→ **RECORD EXTRACTS**
· · · ·
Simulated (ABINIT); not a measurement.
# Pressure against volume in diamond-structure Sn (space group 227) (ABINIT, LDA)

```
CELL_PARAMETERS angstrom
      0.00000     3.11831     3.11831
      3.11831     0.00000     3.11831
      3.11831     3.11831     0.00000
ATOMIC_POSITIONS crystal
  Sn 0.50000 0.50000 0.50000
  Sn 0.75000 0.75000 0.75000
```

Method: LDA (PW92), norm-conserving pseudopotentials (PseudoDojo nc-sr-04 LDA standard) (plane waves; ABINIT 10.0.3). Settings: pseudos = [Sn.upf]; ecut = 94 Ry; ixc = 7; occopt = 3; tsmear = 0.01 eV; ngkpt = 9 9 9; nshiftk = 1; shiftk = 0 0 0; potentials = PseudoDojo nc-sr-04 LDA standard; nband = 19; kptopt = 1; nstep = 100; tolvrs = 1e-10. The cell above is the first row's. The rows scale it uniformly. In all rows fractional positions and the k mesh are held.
· · · ·

→ **WORK ITEM**
From the first line to the last, reproduce the data above exactly.

→ **ANSWER AREA**
Simulated (ABINIT); not a measurement.
# Pressure against volume in diamond-structure Sn (space group 227) (ABINIT, LDA)

```
CELL_PARAMETERS angstrom
      0.00000     3.11831     3.11831
      3.11831     0.00000     3.11831
      3.11831     3.11831     0.00000
ATOMIC_POSITIONS crystal
  Sn 0.50000 0.50000 0.50000
  Sn 0.75000 0.75000 0.75000
```

Method: LDA (PW92), norm-conserving pseudopotentials (PseudoDojo nc-sr-04 LDA standard) (plane waves; ABINIT 10.0.3). Settings: pseudos = [Sn.upf]; ecut = 94 Ry; ixc = 7; occopt = 3; tsmear = 0.01 eV; ngkpt = 9 9 9; nshiftk = 1; shiftk = 0 0 0; potentials = PseudoDojo nc-sr-04 LDA standard; nband = 19; kptopt = 1; nstep = 100; tolvrs = 1e-10. The cell above is the first row's. The rows scale it uniformly. In all rows fractional positions and the k mesh are held.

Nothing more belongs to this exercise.